- Record set:
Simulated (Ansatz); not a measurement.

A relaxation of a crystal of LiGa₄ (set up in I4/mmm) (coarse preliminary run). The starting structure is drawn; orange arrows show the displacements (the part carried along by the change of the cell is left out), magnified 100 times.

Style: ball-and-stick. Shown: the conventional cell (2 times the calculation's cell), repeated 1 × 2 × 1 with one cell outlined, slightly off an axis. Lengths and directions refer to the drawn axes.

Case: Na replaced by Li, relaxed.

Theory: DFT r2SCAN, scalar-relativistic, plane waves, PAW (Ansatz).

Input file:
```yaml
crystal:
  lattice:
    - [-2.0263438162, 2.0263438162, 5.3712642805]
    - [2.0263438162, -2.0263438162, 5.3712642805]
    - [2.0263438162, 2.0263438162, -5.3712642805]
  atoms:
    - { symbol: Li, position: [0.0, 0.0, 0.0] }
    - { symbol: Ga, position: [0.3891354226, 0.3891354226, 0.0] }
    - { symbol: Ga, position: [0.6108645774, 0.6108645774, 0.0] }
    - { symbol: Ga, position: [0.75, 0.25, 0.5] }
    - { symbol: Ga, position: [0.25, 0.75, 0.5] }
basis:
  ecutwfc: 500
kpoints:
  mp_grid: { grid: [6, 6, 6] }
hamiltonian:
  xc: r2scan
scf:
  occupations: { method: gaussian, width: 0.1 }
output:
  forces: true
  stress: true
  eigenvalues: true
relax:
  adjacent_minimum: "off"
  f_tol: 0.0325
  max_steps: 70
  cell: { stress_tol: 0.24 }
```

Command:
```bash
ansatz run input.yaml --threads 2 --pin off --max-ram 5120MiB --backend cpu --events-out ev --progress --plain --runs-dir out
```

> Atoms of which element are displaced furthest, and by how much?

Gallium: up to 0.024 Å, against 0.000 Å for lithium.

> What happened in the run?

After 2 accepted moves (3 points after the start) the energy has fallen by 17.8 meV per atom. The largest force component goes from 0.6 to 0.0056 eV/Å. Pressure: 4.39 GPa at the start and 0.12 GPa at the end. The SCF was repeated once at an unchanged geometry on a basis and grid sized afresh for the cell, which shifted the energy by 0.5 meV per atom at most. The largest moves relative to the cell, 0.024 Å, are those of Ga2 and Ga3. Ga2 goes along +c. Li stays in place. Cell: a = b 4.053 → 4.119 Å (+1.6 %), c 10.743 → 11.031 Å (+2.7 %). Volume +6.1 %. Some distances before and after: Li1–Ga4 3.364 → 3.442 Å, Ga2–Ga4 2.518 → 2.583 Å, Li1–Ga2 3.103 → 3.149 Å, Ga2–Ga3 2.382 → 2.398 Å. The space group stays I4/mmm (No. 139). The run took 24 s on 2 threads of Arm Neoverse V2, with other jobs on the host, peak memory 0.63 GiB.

- Required action: Repeat, character for character, the lines of the material above from the line with "Gallium: up to" through the line with "in the run?".

- Answer space:
Gallium: up to 0.024 Å, against 0.000 Å for lithium.

> What happened in the run?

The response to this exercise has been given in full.